# Work item
Output the records exactly. Include every line.

# Records provided
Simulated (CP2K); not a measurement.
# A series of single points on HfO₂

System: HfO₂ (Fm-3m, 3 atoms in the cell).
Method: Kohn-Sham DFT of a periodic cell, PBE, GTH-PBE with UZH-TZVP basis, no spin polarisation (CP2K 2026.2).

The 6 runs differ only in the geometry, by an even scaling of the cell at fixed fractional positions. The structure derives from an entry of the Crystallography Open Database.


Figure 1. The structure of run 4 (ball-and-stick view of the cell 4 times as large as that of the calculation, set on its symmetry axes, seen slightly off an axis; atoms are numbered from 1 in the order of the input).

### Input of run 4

# Exercise result
Simulated (CP2K); not a measurement.
# A series of single points on HfO₂

System: HfO₂ (Fm-3m, 3 atoms in the cell).
Method: Kohn-Sham DFT of a periodic cell, PBE, GTH-PBE with UZH-TZVP basis, no spin polarisation (CP2K 2026.2).

The 6 runs differ only in the geometry, by an even scaling of the cell at fixed fractional positions. The structure derives from an entry of the Crystallography Open Database.


Figure 1. The structure of run 4 (ball-and-stick view of the cell 4 times as large as that of the calculation, set on its symmetry axes, seen slightly off an axis; atoms are numbered from 1 in the order of the input).

### Input of run 4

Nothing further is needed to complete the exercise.